## SUPPLIED ENTRIES
-.-.-

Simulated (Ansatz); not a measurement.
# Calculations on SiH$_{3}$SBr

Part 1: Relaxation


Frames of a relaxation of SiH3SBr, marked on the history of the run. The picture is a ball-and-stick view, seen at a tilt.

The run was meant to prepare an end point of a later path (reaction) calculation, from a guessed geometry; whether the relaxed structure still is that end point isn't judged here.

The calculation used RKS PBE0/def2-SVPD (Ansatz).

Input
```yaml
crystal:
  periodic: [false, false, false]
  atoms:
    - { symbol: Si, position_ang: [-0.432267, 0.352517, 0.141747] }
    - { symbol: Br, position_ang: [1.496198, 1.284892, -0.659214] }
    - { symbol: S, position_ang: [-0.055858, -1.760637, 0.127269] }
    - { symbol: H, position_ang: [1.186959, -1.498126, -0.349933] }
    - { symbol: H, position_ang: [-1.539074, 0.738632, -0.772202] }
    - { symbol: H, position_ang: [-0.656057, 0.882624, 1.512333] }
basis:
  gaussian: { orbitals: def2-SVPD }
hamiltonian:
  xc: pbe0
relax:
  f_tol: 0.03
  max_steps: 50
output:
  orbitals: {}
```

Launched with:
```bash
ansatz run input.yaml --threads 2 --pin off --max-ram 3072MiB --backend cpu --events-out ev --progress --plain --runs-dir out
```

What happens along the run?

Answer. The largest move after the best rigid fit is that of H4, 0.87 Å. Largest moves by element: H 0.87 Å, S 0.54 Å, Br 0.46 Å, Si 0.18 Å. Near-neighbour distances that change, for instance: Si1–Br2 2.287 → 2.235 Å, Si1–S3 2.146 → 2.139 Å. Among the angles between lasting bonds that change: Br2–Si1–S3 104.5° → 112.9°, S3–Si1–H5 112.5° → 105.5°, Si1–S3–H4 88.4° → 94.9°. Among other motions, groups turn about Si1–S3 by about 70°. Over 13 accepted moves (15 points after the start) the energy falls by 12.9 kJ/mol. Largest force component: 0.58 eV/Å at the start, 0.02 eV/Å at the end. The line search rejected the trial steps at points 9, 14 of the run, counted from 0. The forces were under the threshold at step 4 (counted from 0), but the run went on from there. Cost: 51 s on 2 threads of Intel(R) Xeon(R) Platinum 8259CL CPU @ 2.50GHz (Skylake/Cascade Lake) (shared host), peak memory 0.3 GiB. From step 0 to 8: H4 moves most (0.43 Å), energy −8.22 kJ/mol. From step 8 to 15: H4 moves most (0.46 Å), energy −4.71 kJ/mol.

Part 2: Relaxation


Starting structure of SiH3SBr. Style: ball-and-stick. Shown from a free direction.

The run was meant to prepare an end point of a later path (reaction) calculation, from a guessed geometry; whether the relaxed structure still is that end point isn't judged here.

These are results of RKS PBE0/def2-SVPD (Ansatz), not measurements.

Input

-.-.-

## WORK TASK
All lines in the listing above between the line with "Frames of a" and the line with "Starting structure of", inclusive, should be set down exactly, and no line outside that range.

## RESPONSE BOX
Frames of a relaxation of SiH3SBr, marked on the history of the run. The picture is a ball-and-stick view, seen at a tilt.

The run was meant to prepare an end point of a later path (reaction) calculation, from a guessed geometry; whether the relaxed structure still is that end point isn't judged here.

The calculation used RKS PBE0/def2-SVPD (Ansatz).

Input
```yaml
crystal:
  periodic: [false, false, false]
  atoms:
    - { symbol: Si, position_ang: [-0.432267, 0.352517, 0.141747] }
    - { symbol: Br, position_ang: [1.496198, 1.284892, -0.659214] }
    - { symbol: S, position_ang: [-0.055858, -1.760637, 0.127269] }
    - { symbol: H, position_ang: [1.186959, -1.498126, -0.349933] }
    - { symbol: H, position_ang: [-1.539074, 0.738632, -0.772202] }
    - { symbol: H, position_ang: [-0.656057, 0.882624, 1.512333] }
basis:
  gaussian: { orbitals: def2-SVPD }
hamiltonian:
  xc: pbe0
relax:
  f_tol: 0.03
  max_steps: 50
output:
  orbitals: {}
```

Launched with:
```bash
ansatz run input.yaml --threads 2 --pin off --max-ram 3072MiB --backend cpu --events-out ev --progress --plain --runs-dir out
```

What happens along the run?

Answer. The largest move after the best rigid fit is that of H4, 0.87 Å. Largest moves by element: H 0.87 Å, S 0.54 Å, Br 0.46 Å, Si 0.18 Å. Near-neighbour distances that change, for instance: Si1–Br2 2.287 → 2.235 Å, Si1–S3 2.146 → 2.139 Å. Among the angles between lasting bonds that change: Br2–Si1–S3 104.5° → 112.9°, S3–Si1–H5 112.5° → 105.5°, Si1–S3–H4 88.4° → 94.9°. Among other motions, groups turn about Si1–S3 by about 70°. Over 13 accepted moves (15 points after the start) the energy falls by 12.9 kJ/mol. Largest force component: 0.58 eV/Å at the start, 0.02 eV/Å at the end. The line search rejected the trial steps at points 9, 14 of the run, counted from 0. The forces were under the threshold at step 4 (counted from 0), but the run went on from there. Cost: 51 s on 2 threads of Intel(R) Xeon(R) Platinum 8259CL CPU @ 2.50GHz (Skylake/Cascade Lake) (shared host), peak memory 0.3 GiB. From step 0 to 8: H4 moves most (0.43 Å), energy −8.22 kJ/mol. From step 8 to 15: H4 moves most (0.46 Å), energy −4.71 kJ/mol.

Part 2: Relaxation


Starting structure of SiH3SBr. Style: ball-and-stick. Shown from a free direction.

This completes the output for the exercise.